### Record extracts
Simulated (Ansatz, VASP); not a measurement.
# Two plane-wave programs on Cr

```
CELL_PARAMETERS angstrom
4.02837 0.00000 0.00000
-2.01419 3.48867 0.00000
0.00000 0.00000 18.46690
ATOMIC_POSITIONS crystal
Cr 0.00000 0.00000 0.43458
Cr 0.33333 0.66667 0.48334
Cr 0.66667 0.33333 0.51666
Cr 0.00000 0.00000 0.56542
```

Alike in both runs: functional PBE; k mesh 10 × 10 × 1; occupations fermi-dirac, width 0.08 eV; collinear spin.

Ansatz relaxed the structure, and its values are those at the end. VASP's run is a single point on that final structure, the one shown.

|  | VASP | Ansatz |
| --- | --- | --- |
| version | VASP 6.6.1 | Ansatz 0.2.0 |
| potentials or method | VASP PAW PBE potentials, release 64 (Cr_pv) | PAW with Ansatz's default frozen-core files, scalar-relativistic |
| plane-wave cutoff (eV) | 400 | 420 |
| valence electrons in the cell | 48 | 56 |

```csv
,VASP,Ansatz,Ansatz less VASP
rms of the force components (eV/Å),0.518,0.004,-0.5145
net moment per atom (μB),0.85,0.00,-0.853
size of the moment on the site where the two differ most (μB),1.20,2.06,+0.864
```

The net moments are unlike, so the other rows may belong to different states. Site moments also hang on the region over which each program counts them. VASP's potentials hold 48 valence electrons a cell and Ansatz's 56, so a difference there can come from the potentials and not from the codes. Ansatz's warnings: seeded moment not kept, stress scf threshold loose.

### Action item
Copy the records above exactly, please, but only from the first line through the line containing "Ansatz 0.2.0 |".

### Answer box
Simulated (Ansatz, VASP); not a measurement.
# Two plane-wave programs on Cr

```
CELL_PARAMETERS angstrom
4.02837 0.00000 0.00000
-2.01419 3.48867 0.00000
0.00000 0.00000 18.46690
ATOMIC_POSITIONS crystal
Cr 0.00000 0.00000 0.43458
Cr 0.33333 0.66667 0.48334
Cr 0.66667 0.33333 0.51666
Cr 0.00000 0.00000 0.56542
```

Alike in both runs: functional PBE; k mesh 10 × 10 × 1; occupations fermi-dirac, width 0.08 eV; collinear spin.

Ansatz relaxed the structure, and its values are those at the end. VASP's run is a single point on that final structure, the one shown.

|  | VASP | Ansatz |
| --- | --- | --- |
| version | VASP 6.6.1 | Ansatz 0.2.0 |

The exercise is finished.